....

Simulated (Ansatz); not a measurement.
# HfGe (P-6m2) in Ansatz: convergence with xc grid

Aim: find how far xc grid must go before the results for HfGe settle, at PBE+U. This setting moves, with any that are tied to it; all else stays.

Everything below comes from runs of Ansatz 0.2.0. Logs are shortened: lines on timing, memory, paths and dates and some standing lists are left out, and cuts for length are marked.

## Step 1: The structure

....

▸ ACTION ITEM
Reproduce each entry from the records above, character for character.

▸ WRITTEN ANSWER
Simulated (Ansatz); not a measurement.
# HfGe (P-6m2) in Ansatz: convergence with xc grid

Aim: find how far xc grid must go before the results for HfGe settle, at PBE+U. This setting moves, with any that are tied to it; all else stays.

Everything below comes from runs of Ansatz 0.2.0. Logs are shortened: lines on timing, memory, paths and dates and some standing lists are left out, and cuts for length are marked.

## Step 1: The structure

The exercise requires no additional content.